════
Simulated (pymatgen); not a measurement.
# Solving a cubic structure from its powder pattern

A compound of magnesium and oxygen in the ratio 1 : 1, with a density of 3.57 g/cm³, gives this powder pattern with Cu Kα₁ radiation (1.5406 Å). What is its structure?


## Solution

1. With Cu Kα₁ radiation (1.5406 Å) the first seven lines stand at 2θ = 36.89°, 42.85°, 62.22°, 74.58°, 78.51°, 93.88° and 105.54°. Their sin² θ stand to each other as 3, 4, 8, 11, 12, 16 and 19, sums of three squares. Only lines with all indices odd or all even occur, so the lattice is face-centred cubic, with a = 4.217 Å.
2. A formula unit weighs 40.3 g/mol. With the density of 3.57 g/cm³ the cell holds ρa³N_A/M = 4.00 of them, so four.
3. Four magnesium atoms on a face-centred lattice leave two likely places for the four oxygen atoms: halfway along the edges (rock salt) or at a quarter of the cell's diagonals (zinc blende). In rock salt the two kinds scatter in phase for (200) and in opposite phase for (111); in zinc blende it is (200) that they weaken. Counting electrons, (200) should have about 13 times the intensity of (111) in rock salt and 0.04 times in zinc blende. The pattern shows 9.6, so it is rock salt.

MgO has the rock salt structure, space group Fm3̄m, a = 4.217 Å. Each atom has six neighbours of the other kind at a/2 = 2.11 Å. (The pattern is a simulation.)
════

→ **ACTION ITEM**: Repeat the material above in full so that each line matches the original exactly.

→ **RESULT**:
Simulated (pymatgen); not a measurement.
# Solving a cubic structure from its powder pattern

A compound of magnesium and oxygen in the ratio 1 : 1, with a density of 3.57 g/cm³, gives this powder pattern with Cu Kα₁ radiation (1.5406 Å). What is its structure?


## Solution

1. With Cu Kα₁ radiation (1.5406 Å) the first seven lines stand at 2θ = 36.89°, 42.85°, 62.22°, 74.58°, 78.51°, 93.88° and 105.54°. Their sin² θ stand to each other as 3, 4, 8, 11, 12, 16 and 19, sums of three squares. Only lines with all indices odd or all even occur, so the lattice is face-centred cubic, with a = 4.217 Å.
2. A formula unit weighs 40.3 g/mol. With the density of 3.57 g/cm³ the cell holds ρa³N_A/M = 4.00 of them, so four.
3. Four magnesium atoms on a face-centred lattice leave two likely places for the four oxygen atoms: halfway along the edges (rock salt) or at a quarter of the cell's diagonals (zinc blende). In rock salt the two kinds scatter in phase for (200) and in opposite phase for (111); in zinc blende it is (200) that they weaken. Counting electrons, (200) should have about 13 times the intensity of (111) in rock salt and 0.04 times in zinc blende. The pattern shows 9.6, so it is rock salt.

MgO has the rock salt structure, space group Fm3̄m, a = 4.217 Å. Each atom has six neighbours of the other kind at a/2 = 2.11 Å. (The pattern is a simulation.)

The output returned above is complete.